▶ Required action: Type out the entries below again, character for character.

______________________________
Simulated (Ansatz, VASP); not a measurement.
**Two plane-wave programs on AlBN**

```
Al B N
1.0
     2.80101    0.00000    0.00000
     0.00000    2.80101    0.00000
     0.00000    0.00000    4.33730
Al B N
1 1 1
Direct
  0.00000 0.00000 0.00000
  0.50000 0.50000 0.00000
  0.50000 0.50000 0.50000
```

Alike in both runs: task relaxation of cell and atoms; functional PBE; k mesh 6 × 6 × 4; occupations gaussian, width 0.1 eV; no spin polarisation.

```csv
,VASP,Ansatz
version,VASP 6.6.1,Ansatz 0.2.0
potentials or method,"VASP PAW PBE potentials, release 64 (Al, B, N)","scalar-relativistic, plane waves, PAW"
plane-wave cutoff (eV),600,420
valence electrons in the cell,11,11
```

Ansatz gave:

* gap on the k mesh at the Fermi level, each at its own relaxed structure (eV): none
______________________________

▶ Result:
Simulated (Ansatz, VASP); not a measurement.
**Two plane-wave programs on AlBN**

```
Al B N
1.0
     2.80101    0.00000    0.00000
     0.00000    2.80101    0.00000
     0.00000    0.00000    4.33730
Al B N
1 1 1
Direct
  0.00000 0.00000 0.00000
  0.50000 0.50000 0.00000
  0.50000 0.50000 0.50000
```

Alike in both runs: task relaxation of cell and atoms; functional PBE; k mesh 6 × 6 × 4; occupations gaussian, width 0.1 eV; no spin polarisation.

```csv
,VASP,Ansatz
version,VASP 6.6.1,Ansatz 0.2.0
potentials or method,"VASP PAW PBE potentials, release 64 (Al, B, N)","scalar-relativistic, plane waves, PAW"
plane-wave cutoff (eV),600,420
valence electrons in the cell,11,11
```

Ansatz gave:

* gap on the k mesh at the Fermi level, each at its own relaxed structure (eV): none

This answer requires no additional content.